- Listed records
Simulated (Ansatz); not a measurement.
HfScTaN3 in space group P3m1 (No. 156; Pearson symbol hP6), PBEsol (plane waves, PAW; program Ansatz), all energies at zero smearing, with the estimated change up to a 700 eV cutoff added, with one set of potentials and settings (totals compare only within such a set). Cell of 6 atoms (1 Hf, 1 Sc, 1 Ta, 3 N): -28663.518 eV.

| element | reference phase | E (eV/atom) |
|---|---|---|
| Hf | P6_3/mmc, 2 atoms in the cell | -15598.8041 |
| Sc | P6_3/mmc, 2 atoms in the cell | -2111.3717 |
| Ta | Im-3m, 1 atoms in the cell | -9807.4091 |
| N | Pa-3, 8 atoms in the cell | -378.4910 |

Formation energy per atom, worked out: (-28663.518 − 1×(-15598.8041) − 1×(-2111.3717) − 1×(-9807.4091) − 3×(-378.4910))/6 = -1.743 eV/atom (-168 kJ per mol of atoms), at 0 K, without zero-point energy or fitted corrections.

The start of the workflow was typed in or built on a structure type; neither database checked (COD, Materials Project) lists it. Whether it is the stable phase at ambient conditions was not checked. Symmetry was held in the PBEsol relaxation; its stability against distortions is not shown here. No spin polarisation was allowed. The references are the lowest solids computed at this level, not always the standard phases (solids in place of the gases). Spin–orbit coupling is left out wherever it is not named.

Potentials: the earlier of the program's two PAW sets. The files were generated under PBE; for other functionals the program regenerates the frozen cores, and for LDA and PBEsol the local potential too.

- Action item
Copy the lines above exactly. Start with the line containing "cell | -9807.4091 |", end with the line containing "The start of", and include both.

- Your solution
| Ta | Im-3m, 1 atoms in the cell | -9807.4091 |
| N | Pa-3, 8 atoms in the cell | -378.4910 |

Formation energy per atom, worked out: (-28663.518 − 1×(-15598.8041) − 1×(-2111.3717) − 1×(-9807.4091) − 3×(-378.4910))/6 = -1.743 eV/atom (-168 kJ per mol of atoms), at 0 K, without zero-point energy or fitted corrections.

The start of the workflow was typed in or built on a structure type; neither database checked (COD, Materials Project) lists it. Whether it is the stable phase at ambient conditions was not checked. Symmetry was held in the PBEsol relaxation; its stability against distortions is not shown here. No spin polarisation was allowed. The references are the lowest solids computed at this level, not always the standard phases (solids in place of the gases). Spin–orbit coupling is left out wherever it is not named.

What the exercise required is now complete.